BRIEF:
Copy out all of the data that follows, exactly as it appears.

RAW DATA:
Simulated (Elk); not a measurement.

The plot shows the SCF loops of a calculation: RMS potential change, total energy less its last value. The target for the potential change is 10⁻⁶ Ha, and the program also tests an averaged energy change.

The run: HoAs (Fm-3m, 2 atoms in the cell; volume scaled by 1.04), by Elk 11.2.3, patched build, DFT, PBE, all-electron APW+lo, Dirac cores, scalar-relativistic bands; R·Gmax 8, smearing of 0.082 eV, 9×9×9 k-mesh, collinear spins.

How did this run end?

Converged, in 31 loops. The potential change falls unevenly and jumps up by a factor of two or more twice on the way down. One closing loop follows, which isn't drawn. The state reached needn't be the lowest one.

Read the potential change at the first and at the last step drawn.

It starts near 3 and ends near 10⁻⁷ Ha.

TASK RESPONSE:
Simulated (Elk); not a measurement.

The plot shows the SCF loops of a calculation: RMS potential change, total energy less its last value. The target for the potential change is 10⁻⁶ Ha, and the program also tests an averaged energy change.

The run: HoAs (Fm-3m, 2 atoms in the cell; volume scaled by 1.04), by Elk 11.2.3, patched build, DFT, PBE, all-electron APW+lo, Dirac cores, scalar-relativistic bands; R·Gmax 8, smearing of 0.082 eV, 9×9×9 k-mesh, collinear spins.

How did this run end?

Converged, in 31 loops. The potential change falls unevenly and jumps up by a factor of two or more twice on the way down. One closing loop follows, which isn't drawn. The state reached needn't be the lowest one.

Read the potential change at the first and at the last step drawn.

It starts near 3 and ends near 10⁻⁷ Ha.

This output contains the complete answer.